◆ **Dataset entries**:

##############################

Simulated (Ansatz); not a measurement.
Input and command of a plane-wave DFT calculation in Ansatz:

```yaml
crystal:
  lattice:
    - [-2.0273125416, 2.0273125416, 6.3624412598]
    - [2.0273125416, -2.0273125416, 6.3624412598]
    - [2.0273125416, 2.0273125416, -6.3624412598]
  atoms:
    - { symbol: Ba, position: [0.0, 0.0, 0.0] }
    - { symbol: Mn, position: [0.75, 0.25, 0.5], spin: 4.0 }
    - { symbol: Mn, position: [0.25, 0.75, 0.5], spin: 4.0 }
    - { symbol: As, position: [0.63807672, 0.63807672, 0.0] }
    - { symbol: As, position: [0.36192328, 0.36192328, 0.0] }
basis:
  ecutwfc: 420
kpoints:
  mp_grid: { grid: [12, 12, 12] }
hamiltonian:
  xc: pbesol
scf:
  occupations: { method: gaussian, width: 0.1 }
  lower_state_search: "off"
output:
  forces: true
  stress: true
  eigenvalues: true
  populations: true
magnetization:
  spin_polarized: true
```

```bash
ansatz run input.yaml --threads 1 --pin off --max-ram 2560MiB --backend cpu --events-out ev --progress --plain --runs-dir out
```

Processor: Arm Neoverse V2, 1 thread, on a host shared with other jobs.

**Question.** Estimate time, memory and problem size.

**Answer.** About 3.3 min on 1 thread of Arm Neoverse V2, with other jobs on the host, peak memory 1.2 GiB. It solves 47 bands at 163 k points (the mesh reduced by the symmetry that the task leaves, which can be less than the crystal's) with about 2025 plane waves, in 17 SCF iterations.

##############################

◆ **Work request**:
Above are the entries; repeat their lines exactly, from the first through the one that contains "and problem size.".

◆ **Solution**:
Simulated (Ansatz); not a measurement.
Input and command of a plane-wave DFT calculation in Ansatz:

```yaml
crystal:
  lattice:
    - [-2.0273125416, 2.0273125416, 6.3624412598]
    - [2.0273125416, -2.0273125416, 6.3624412598]
    - [2.0273125416, 2.0273125416, -6.3624412598]
  atoms:
    - { symbol: Ba, position: [0.0, 0.0, 0.0] }
    - { symbol: Mn, position: [0.75, 0.25, 0.5], spin: 4.0 }
    - { symbol: Mn, position: [0.25, 0.75, 0.5], spin: 4.0 }
    - { symbol: As, position: [0.63807672, 0.63807672, 0.0] }
    - { symbol: As, position: [0.36192328, 0.36192328, 0.0] }
basis:
  ecutwfc: 420
kpoints:
  mp_grid: { grid: [12, 12, 12] }
hamiltonian:
  xc: pbesol
scf:
  occupations: { method: gaussian, width: 0.1 }
  lower_state_search: "off"
output:
  forces: true
  stress: true
  eigenvalues: true
  populations: true
magnetization:
  spin_polarized: true
```

```bash
ansatz run input.yaml --threads 1 --pin off --max-ram 2560MiB --backend cpu --events-out ev --progress --plain --runs-dir out
```

Processor: Arm Neoverse V2, 1 thread, on a host shared with other jobs.

**Question.** Estimate time, memory and problem size.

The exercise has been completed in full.